──────────
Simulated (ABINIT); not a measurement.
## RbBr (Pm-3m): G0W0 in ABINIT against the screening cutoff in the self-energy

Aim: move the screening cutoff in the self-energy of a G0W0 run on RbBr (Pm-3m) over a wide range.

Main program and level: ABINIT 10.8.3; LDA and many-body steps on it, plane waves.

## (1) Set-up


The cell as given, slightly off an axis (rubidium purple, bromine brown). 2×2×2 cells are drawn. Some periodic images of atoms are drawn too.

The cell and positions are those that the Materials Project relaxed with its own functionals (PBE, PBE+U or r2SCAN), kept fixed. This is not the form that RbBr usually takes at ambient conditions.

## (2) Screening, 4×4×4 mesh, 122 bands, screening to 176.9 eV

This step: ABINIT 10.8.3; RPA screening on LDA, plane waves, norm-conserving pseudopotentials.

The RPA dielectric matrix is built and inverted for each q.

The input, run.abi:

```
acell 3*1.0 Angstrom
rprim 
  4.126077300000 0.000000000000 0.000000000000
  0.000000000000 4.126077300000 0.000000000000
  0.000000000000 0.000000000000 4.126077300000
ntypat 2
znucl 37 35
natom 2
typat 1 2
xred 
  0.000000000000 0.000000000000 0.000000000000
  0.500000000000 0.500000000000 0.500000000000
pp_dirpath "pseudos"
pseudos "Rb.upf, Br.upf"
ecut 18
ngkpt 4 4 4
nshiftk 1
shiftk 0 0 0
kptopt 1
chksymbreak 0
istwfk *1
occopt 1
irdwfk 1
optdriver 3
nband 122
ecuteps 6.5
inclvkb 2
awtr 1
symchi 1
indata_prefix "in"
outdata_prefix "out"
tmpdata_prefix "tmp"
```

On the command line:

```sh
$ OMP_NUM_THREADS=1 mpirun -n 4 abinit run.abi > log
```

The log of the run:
──────────

__Required action__
The first line of the records begins the span, and the line containing "## (1) Set-up" ends it. Reproduce that span exactly, both ends included.

__Your solution__
Simulated (ABINIT); not a measurement.
## RbBr (Pm-3m): G0W0 in ABINIT against the screening cutoff in the self-energy

Aim: move the screening cutoff in the self-energy of a G0W0 run on RbBr (Pm-3m) over a wide range.

Main program and level: ABINIT 10.8.3; LDA and many-body steps on it, plane waves.

## (1) Set-up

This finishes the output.